*Given data:*
_ _ _ _ _

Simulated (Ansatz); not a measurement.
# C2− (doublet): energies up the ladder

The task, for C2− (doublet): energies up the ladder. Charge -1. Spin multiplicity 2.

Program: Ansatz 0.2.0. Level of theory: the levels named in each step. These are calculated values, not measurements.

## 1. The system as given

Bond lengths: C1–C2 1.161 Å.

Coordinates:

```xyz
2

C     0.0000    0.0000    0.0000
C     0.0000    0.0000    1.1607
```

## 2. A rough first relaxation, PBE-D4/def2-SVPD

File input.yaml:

_ _ _ _ _

An exact retyping of the full listing is required.

*Your solution:*
Simulated (Ansatz); not a measurement.
# C2− (doublet): energies up the ladder

The task, for C2− (doublet): energies up the ladder. Charge -1. Spin multiplicity 2.

Program: Ansatz 0.2.0. Level of theory: the levels named in each step. These are calculated values, not measurements.

## 1. The system as given

Bond lengths: C1–C2 1.161 Å.

Coordinates:

```xyz
2

C     0.0000    0.0000    0.0000
C     0.0000    0.0000    1.1607
```

## 2. A rough first relaxation, PBE-D4/def2-SVPD

File input.yaml:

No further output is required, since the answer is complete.